[Supplied records]
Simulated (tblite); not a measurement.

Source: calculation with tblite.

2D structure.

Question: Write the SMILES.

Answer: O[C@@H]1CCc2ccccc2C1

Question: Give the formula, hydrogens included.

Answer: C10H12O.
[/Supplied records]

## Action item
All that should be written out is the stretch of lines above between the one holding "Answer: O[C@@H]1CCc2ccccc2C1" and the one holding "Question: Give the", inclusive, exactly as given.

## Written answer
Answer: O[C@@H]1CCc2ccccc2C1

Question: Give the formula, hydrogens included.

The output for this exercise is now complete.